**EXCERPTED RECORDS:**
--- START ---
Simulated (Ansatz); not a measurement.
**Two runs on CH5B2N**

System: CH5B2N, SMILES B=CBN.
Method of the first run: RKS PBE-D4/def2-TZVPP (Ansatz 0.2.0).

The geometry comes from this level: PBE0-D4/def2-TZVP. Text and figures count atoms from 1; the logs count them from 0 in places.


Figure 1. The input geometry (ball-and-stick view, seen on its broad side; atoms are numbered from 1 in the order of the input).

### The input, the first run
--- END ---

**TASK ITEM:**
Give back, unchanged, the run of lines in the listing above that begins at the line containing "Method of the" and ends at the line containing "Figure 1. The", both included.

**TASK ANSWER:**
Method of the first run: RKS PBE-D4/def2-TZVPP (Ansatz 0.2.0).

The geometry comes from this level: PBE0-D4/def2-TZVP. Text and figures count atoms from 1; the logs count them from 0 in places.


Figure 1. The input geometry (ball-and-stick view, seen on its broad side; atoms are numbered from 1 in the order of the input).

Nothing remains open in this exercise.